__TASK ITEM__:
Restate each record exactly as it was written.

__RECORD EXTRACTS__:
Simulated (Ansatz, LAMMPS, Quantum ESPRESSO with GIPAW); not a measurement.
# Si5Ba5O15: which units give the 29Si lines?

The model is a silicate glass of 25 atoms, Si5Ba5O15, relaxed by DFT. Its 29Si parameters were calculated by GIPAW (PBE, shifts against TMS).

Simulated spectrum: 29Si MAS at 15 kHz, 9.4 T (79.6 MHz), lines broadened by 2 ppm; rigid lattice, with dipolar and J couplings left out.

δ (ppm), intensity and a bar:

__WRITTEN REPLY__:
Simulated (Ansatz, LAMMPS, Quantum ESPRESSO with GIPAW); not a measurement.
# Si5Ba5O15: which units give the 29Si lines?

The model is a silicate glass of 25 atoms, Si5Ba5O15, relaxed by DFT. Its 29Si parameters were calculated by GIPAW (PBE, shifts against TMS).

Simulated spectrum: 29Si MAS at 15 kHz, 9.4 T (79.6 MHz), lines broadened by 2 ppm; rigid lattice, with dipolar and J couplings left out.

δ (ppm), intensity and a bar:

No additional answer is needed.